Brief -
Print, exactly as they appear in the listing below, the lines from the line with "Level of theory: DFT, PBEsol, scalar-relativistic, no" to the line with "Problem. Which orbitals", with both end lines kept.

Data records -
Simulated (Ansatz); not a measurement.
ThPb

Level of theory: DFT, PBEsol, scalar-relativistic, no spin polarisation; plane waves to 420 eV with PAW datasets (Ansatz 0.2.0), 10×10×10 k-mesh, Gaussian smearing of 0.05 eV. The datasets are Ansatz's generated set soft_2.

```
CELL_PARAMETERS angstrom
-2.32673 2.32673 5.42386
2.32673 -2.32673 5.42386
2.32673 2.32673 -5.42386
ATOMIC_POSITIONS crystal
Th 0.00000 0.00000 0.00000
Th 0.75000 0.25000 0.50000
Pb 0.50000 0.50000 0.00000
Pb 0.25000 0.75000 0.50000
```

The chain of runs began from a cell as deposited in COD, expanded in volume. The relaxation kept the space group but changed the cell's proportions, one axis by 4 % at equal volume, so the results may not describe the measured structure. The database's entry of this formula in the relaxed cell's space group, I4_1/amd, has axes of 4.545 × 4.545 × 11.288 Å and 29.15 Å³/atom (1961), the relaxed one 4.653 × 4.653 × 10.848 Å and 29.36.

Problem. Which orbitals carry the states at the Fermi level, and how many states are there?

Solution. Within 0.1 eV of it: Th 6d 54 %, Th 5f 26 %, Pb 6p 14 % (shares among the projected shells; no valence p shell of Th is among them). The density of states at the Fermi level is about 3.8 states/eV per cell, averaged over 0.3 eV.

Your response -
Level of theory: DFT, PBEsol, scalar-relativistic, no spin polarisation; plane waves to 420 eV with PAW datasets (Ansatz 0.2.0), 10×10×10 k-mesh, Gaussian smearing of 0.05 eV. The datasets are Ansatz's generated set soft_2.

```
CELL_PARAMETERS angstrom
-2.32673 2.32673 5.42386
2.32673 -2.32673 5.42386
2.32673 2.32673 -5.42386
ATOMIC_POSITIONS crystal
Th 0.00000 0.00000 0.00000
Th 0.75000 0.25000 0.50000
Pb 0.50000 0.50000 0.00000
Pb 0.25000 0.75000 0.50000
```

The chain of runs began from a cell as deposited in COD, expanded in volume. The relaxation kept the space group but changed the cell's proportions, one axis by 4 % at equal volume, so the results may not describe the measured structure. The database's entry of this formula in the relaxed cell's space group, I4_1/amd, has axes of 4.545 × 4.545 × 11.288 Å and 29.15 Å³/atom (1961), the relaxed one 4.653 × 4.653 × 10.848 Å and 29.36.

Problem. Which orbitals carry the states at the Fermi level, and how many states are there?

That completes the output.